DATASET EXTRACT
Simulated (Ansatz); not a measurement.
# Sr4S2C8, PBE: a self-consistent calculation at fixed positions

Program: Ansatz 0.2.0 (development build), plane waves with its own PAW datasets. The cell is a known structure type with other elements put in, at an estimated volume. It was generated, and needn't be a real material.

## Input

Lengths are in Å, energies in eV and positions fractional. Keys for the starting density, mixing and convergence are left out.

REQUIRED ACTION
Word for word, write out the data.

RESPONSE
Simulated (Ansatz); not a measurement.
# Sr4S2C8, PBE: a self-consistent calculation at fixed positions

Program: Ansatz 0.2.0 (development build), plane waves with its own PAW datasets. The cell is a known structure type with other elements put in, at an estimated volume. It was generated, and needn't be a real material.

## Input

Lengths are in Å, energies in eV and positions fractional. Keys for the starting density, mixing and convergence are left out.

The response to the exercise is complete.